» **Work order**: All lines up to and including the one that contains "Give the powder" are to be transcribed exactly, starting from the first line of the records.

» **Data for analysis**:
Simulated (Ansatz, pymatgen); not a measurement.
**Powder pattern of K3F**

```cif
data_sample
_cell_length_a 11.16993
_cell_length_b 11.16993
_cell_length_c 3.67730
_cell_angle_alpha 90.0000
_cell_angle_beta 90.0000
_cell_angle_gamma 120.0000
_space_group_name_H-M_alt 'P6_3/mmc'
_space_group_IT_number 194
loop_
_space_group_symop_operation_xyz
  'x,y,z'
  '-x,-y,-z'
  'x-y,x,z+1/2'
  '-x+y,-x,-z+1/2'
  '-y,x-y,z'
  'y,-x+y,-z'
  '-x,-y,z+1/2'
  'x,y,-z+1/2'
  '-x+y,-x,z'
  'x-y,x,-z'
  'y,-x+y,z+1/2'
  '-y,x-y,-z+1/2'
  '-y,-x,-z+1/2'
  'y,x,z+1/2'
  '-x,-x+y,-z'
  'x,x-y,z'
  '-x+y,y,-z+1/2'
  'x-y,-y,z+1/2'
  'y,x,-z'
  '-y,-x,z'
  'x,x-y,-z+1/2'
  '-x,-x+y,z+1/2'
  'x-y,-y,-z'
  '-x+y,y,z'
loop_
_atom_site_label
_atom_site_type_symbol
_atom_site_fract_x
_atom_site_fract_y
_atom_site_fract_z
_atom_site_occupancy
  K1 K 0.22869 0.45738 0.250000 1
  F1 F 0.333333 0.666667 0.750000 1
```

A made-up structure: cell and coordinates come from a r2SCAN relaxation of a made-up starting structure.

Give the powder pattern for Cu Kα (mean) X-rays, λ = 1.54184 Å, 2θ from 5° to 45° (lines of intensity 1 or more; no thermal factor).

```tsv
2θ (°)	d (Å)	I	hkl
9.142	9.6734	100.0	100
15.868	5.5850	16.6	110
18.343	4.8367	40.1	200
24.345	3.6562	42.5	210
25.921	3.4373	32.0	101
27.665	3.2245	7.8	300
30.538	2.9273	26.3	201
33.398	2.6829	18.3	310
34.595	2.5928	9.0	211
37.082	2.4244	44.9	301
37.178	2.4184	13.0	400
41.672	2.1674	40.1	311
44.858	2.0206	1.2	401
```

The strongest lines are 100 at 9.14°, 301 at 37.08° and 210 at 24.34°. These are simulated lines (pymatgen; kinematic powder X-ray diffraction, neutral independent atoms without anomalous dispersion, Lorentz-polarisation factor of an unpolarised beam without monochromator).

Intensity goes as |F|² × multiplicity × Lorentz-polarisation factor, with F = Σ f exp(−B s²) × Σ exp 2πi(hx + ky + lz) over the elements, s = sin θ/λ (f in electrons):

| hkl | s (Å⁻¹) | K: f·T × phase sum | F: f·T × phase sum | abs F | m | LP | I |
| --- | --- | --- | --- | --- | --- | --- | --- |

» **Expected answer**:
Simulated (Ansatz, pymatgen); not a measurement.
**Powder pattern of K3F**

```cif
data_sample
_cell_length_a 11.16993
_cell_length_b 11.16993
_cell_length_c 3.67730
_cell_angle_alpha 90.0000
_cell_angle_beta 90.0000
_cell_angle_gamma 120.0000
_space_group_name_H-M_alt 'P6_3/mmc'
_space_group_IT_number 194
loop_
_space_group_symop_operation_xyz
  'x,y,z'
  '-x,-y,-z'
  'x-y,x,z+1/2'
  '-x+y,-x,-z+1/2'
  '-y,x-y,z'
  'y,-x+y,-z'
  '-x,-y,z+1/2'
  'x,y,-z+1/2'
  '-x+y,-x,z'
  'x-y,x,-z'
  'y,-x+y,z+1/2'
  '-y,x-y,-z+1/2'
  '-y,-x,-z+1/2'
  'y,x,z+1/2'
  '-x,-x+y,-z'
  'x,x-y,z'
  '-x+y,y,-z+1/2'
  'x-y,-y,z+1/2'
  'y,x,-z'
  '-y,-x,z'
  'x,x-y,-z+1/2'
  '-x,-x+y,z+1/2'
  'x-y,-y,-z'
  '-x+y,y,z'
loop_
_atom_site_label
_atom_site_type_symbol
_atom_site_fract_x
_atom_site_fract_y
_atom_site_fract_z
_atom_site_occupancy
  K1 K 0.22869 0.45738 0.250000 1
  F1 F 0.333333 0.666667 0.750000 1
```

A made-up structure: cell and coordinates come from a r2SCAN relaxation of a made-up starting structure.

Give the powder pattern for Cu Kα (mean) X-rays, λ = 1.54184 Å, 2θ from 5° to 45° (lines of intensity 1 or more; no thermal factor).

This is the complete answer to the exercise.